Source information
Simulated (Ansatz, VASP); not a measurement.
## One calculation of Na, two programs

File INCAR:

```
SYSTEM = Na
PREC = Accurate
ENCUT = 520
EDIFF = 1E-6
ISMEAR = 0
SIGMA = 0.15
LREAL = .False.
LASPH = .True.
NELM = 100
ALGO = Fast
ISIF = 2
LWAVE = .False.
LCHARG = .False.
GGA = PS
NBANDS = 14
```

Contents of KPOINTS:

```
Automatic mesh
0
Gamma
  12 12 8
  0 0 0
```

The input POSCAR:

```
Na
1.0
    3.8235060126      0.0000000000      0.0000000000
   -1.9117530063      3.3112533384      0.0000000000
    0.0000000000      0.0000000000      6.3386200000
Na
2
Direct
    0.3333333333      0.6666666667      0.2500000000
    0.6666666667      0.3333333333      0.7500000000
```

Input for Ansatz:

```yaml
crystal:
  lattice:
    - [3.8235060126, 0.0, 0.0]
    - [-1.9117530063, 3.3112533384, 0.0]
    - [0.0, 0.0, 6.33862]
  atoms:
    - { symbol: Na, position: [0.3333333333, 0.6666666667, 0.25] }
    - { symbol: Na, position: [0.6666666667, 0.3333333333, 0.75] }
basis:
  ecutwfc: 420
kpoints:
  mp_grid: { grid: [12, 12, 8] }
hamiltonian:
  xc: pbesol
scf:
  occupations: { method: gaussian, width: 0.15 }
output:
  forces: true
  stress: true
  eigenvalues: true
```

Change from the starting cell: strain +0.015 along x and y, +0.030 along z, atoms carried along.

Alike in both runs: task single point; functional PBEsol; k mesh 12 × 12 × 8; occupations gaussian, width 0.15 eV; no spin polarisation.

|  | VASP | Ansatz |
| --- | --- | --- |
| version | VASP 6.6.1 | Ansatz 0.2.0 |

Work item
Retype only this range exactly: the first line of the data through the line where "Change from the" appears.

Exercise result
Simulated (Ansatz, VASP); not a measurement.
## One calculation of Na, two programs

File INCAR:

```
SYSTEM = Na
PREC = Accurate
ENCUT = 520
EDIFF = 1E-6
ISMEAR = 0
SIGMA = 0.15
LREAL = .False.
LASPH = .True.
NELM = 100
ALGO = Fast
ISIF = 2
LWAVE = .False.
LCHARG = .False.
GGA = PS
NBANDS = 14
```

Contents of KPOINTS:

```
Automatic mesh
0
Gamma
  12 12 8
  0 0 0
```

The input POSCAR:

```
Na
1.0
    3.8235060126      0.0000000000      0.0000000000
   -1.9117530063      3.3112533384      0.0000000000
    0.0000000000      0.0000000000      6.3386200000
Na
2
Direct
    0.3333333333      0.6666666667      0.2500000000
    0.6666666667      0.3333333333      0.7500000000
```

Input for Ansatz:

```yaml
crystal:
  lattice:
    - [3.8235060126, 0.0, 0.0]
    - [-1.9117530063, 3.3112533384, 0.0]
    - [0.0, 0.0, 6.33862]
  atoms:
    - { symbol: Na, position: [0.3333333333, 0.6666666667, 0.25] }
    - { symbol: Na, position: [0.6666666667, 0.3333333333, 0.75] }
basis:
  ecutwfc: 420
kpoints:
  mp_grid: { grid: [12, 12, 8] }
hamiltonian:
  xc: pbesol
scf:
  occupations: { method: gaussian, width: 0.15 }
output:
  forces: true
  stress: true
  eigenvalues: true
```

Change from the starting cell: strain +0.015 along x and y, +0.030 along z, atoms carried along.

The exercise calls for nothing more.